For the material below, output exactly the span from the line with "- Electronic steps" to the line with "446 | 62.7 |", including both, and nothing besides.

START Stored data

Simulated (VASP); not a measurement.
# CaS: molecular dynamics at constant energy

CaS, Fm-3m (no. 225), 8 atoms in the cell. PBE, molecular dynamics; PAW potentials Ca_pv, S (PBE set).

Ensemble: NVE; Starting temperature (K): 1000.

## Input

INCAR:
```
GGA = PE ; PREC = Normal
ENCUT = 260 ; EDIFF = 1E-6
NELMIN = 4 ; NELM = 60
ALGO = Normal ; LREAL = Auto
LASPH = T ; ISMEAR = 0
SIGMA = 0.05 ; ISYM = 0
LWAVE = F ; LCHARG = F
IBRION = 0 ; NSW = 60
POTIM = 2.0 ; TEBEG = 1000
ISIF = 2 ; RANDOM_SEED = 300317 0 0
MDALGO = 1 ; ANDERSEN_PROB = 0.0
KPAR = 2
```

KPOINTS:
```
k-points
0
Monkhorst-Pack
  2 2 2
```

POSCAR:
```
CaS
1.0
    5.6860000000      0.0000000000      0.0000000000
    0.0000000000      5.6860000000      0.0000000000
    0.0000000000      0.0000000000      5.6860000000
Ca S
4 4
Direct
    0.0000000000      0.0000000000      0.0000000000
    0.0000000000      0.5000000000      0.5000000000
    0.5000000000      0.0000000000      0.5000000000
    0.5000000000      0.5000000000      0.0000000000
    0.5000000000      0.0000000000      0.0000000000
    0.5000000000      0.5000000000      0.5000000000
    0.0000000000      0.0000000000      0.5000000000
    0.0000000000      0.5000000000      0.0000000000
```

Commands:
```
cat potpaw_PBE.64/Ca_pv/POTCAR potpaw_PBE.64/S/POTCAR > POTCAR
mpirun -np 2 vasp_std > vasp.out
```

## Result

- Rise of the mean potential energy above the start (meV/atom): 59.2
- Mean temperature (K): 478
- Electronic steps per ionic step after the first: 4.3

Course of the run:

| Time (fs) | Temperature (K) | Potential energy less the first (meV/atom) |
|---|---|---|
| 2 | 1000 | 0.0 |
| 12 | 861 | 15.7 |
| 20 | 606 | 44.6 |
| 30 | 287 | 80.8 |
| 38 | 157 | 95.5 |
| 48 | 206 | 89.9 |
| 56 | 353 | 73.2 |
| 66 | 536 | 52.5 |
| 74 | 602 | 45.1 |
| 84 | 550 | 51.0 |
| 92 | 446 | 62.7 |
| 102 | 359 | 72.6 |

END Stored data

- **Your solution**
- Electronic steps per ionic step after the first: 4.3

Course of the run:

| Time (fs) | Temperature (K) | Potential energy less the first (meV/atom) |
|---|---|---|
| 2 | 1000 | 0.0 |
| 12 | 861 | 15.7 |
| 20 | 606 | 44.6 |
| 30 | 287 | 80.8 |
| 38 | 157 | 95.5 |
| 48 | 206 | 89.9 |
| 56 | 353 | 73.2 |
| 66 | 536 | 52.5 |
| 74 | 602 | 45.1 |
| 84 | 550 | 51.0 |
| 92 | 446 | 62.7 |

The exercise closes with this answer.